Print, exactly as they appear in the listing below, the lines from the line with "Strains are applied" to the line with "eV | 12.59 Å³ |", with both end lines kept.

══════

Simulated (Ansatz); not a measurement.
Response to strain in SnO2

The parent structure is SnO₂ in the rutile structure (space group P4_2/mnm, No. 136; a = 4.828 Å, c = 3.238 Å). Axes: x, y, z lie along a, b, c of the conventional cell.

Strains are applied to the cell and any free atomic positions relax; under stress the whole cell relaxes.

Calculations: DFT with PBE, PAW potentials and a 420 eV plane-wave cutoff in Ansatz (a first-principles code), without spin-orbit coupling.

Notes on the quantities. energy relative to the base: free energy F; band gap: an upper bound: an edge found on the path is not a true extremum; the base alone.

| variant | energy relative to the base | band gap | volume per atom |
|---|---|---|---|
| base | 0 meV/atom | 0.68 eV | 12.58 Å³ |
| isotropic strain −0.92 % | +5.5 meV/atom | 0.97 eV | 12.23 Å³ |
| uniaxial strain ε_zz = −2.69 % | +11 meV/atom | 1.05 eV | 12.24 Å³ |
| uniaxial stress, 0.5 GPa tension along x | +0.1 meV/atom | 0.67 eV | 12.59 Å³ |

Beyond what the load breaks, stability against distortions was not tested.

══════

Task result
Strains are applied to the cell and any free atomic positions relax; under stress the whole cell relaxes.

Calculations: DFT with PBE, PAW potentials and a 420 eV plane-wave cutoff in Ansatz (a first-principles code), without spin-orbit coupling.

Notes on the quantities. energy relative to the base: free energy F; band gap: an upper bound: an edge found on the path is not a true extremum; the base alone.

| variant | energy relative to the base | band gap | volume per atom |
|---|---|---|---|
| base | 0 meV/atom | 0.68 eV | 12.58 Å³ |
| isotropic strain −0.92 % | +5.5 meV/atom | 0.97 eV | 12.23 Å³ |
| uniaxial strain ε_zz = −2.69 % | +11 meV/atom | 1.05 eV | 12.24 Å³ |
| uniaxial stress, 0.5 GPa tension along x | +0.1 meV/atom | 0.67 eV | 12.59 Å³ |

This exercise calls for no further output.